RECORDED DATA START

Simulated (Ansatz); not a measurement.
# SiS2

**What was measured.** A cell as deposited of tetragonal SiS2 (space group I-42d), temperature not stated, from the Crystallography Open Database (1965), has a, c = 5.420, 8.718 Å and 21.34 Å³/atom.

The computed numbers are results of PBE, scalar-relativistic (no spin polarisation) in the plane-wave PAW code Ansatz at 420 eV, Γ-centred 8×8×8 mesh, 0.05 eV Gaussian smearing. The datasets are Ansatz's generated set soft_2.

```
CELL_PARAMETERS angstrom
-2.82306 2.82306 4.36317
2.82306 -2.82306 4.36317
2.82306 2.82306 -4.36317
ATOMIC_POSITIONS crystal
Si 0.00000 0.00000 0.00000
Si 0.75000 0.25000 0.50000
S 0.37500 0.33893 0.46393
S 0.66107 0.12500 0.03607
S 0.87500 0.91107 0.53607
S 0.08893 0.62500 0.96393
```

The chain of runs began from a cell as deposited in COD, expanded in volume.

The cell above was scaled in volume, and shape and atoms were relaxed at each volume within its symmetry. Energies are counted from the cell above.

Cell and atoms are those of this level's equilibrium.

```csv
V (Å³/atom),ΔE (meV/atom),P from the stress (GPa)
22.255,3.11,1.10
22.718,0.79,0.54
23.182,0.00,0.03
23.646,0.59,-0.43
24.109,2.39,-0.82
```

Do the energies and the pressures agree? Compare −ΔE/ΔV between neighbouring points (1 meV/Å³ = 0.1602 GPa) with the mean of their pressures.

RECORDED DATA END

_REQUIRED ACTION_
Return, word for word, the lines of the data above from the line with "The computed numbers" through the line with "The cell above was", inclusive.

_WRITTEN SOLUTION_
The computed numbers are results of PBE, scalar-relativistic (no spin polarisation) in the plane-wave PAW code Ansatz at 420 eV, Γ-centred 8×8×8 mesh, 0.05 eV Gaussian smearing. The datasets are Ansatz's generated set soft_2.

```
CELL_PARAMETERS angstrom
-2.82306 2.82306 4.36317
2.82306 -2.82306 4.36317
2.82306 2.82306 -4.36317
ATOMIC_POSITIONS crystal
Si 0.00000 0.00000 0.00000
Si 0.75000 0.25000 0.50000
S 0.37500 0.33893 0.46393
S 0.66107 0.12500 0.03607
S 0.87500 0.91107 0.53607
S 0.08893 0.62500 0.96393
```

The chain of runs began from a cell as deposited in COD, expanded in volume.

The cell above was scaled in volume, and shape and atoms were relaxed at each volume within its symmetry. Energies are counted from the cell above.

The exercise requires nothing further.